BEGIN GIVEN DATA
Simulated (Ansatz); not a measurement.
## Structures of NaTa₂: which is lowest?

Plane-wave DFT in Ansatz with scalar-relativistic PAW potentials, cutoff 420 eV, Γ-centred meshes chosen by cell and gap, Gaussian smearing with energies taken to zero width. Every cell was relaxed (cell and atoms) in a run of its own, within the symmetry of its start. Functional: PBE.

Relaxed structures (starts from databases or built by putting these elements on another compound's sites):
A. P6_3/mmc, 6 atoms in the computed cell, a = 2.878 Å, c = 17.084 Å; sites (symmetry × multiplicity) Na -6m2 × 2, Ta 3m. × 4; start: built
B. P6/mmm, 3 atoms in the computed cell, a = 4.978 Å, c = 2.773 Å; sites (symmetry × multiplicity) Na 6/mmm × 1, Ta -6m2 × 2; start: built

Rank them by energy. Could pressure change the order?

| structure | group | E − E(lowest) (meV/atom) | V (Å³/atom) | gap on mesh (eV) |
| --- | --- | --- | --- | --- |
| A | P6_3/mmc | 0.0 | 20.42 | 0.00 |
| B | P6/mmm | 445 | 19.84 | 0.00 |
END GIVEN DATA

## WORK REQUEST
Write out the listing exactly from its first line to the line containing "A. P6_3/mmc, 6". Both of those lines belong in the answer.

## EXERCISE RESULT
Simulated (Ansatz); not a measurement.
## Structures of NaTa₂: which is lowest?

Plane-wave DFT in Ansatz with scalar-relativistic PAW potentials, cutoff 420 eV, Γ-centred meshes chosen by cell and gap, Gaussian smearing with energies taken to zero width. Every cell was relaxed (cell and atoms) in a run of its own, within the symmetry of its start. Functional: PBE.

Relaxed structures (starts from databases or built by putting these elements on another compound's sites):
A. P6_3/mmc, 6 atoms in the computed cell, a = 2.878 Å, c = 17.084 Å; sites (symmetry × multiplicity) Na -6m2 × 2, Ta 3m. × 4; start: built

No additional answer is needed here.